__Records shown__:
+ + + +
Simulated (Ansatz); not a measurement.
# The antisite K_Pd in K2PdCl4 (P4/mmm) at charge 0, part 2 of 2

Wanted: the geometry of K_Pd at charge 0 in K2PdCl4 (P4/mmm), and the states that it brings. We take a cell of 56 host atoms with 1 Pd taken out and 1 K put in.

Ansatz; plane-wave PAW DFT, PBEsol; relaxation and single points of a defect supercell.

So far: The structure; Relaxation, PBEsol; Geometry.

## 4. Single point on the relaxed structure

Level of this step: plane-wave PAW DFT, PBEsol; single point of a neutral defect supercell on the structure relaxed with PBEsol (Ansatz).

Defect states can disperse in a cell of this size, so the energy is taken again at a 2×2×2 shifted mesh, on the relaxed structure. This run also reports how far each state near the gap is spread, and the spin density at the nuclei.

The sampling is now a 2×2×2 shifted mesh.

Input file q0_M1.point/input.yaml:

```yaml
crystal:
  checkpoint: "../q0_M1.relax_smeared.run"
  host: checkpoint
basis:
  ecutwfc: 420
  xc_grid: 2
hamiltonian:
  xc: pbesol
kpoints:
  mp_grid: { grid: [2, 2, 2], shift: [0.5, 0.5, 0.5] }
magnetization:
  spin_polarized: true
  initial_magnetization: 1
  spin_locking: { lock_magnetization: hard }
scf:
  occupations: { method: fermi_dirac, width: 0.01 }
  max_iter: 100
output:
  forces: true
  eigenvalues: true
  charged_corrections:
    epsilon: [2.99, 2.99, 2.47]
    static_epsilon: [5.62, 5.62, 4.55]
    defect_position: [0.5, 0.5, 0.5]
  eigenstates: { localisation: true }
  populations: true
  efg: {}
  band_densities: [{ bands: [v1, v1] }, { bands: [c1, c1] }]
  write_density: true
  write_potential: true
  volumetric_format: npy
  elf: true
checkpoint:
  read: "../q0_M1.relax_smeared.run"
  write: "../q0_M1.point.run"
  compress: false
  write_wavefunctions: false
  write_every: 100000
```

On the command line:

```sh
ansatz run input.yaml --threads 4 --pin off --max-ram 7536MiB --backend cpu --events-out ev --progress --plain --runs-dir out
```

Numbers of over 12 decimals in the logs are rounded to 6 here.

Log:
+ + + +

__Required action__:
From the records above, copy only the lines starting with the line that holds "On the command" and going on through the line that holds "Numbers of over", exactly as written.

__Solution__:
On the command line:

```sh
ansatz run input.yaml --threads 4 --pin off --max-ram 7536MiB --backend cpu --events-out ev --progress --plain --runs-dir out
```

Numbers of over 12 decimals in the logs are rounded to 6 here.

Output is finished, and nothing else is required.